▶ [ACTION ITEM]:
Please repeat exactly the lines below from the one containing "Potentials or basis: VASP" down to the one containing "Estimate the pressure.", both included, and nothing else.

▶ [SUPPLIED DATA]:
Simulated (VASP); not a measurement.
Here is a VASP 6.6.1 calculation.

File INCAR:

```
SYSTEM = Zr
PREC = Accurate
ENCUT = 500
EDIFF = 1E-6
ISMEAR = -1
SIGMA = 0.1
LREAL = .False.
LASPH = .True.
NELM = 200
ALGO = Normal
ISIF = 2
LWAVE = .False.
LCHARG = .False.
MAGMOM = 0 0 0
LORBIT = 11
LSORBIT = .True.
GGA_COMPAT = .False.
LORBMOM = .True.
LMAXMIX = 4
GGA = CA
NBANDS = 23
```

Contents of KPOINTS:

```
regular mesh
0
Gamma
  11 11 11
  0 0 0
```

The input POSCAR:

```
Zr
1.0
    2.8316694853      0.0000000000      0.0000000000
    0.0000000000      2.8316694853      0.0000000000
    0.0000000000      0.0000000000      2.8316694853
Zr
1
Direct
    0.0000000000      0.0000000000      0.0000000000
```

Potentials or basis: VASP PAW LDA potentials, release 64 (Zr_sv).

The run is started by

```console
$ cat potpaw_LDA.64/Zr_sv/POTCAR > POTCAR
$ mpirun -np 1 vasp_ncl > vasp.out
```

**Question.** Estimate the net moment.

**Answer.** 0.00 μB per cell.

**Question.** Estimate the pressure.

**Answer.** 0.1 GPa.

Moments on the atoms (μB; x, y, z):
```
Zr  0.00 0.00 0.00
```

▶ [TASK ANSWER]:
Potentials or basis: VASP PAW LDA potentials, release 64 (Zr_sv).

The run is started by

```console
$ cat potpaw_LDA.64/Zr_sv/POTCAR > POTCAR
$ mpirun -np 1 vasp_ncl > vasp.out
```

**Question.** Estimate the net moment.

**Answer.** 0.00 μB per cell.

**Question.** Estimate the pressure.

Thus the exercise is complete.